[Start of Attachment]
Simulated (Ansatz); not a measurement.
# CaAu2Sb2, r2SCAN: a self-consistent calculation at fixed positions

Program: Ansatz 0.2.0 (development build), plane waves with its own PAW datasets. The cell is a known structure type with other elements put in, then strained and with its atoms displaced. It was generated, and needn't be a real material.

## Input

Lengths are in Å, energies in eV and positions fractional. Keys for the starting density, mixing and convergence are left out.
[End of Attachment]

## WORK ITEM
Return every record, leaving each line exactly as it was given.

## ANSWER SPACE
Simulated (Ansatz); not a measurement.
# CaAu2Sb2, r2SCAN: a self-consistent calculation at fixed positions

Program: Ansatz 0.2.0 (development build), plane waves with its own PAW datasets. The cell is a known structure type with other elements put in, then strained and with its atoms displaced. It was generated, and needn't be a real material.

## Input

Lengths are in Å, energies in eV and positions fractional. Keys for the starting density, mixing and convergence are left out.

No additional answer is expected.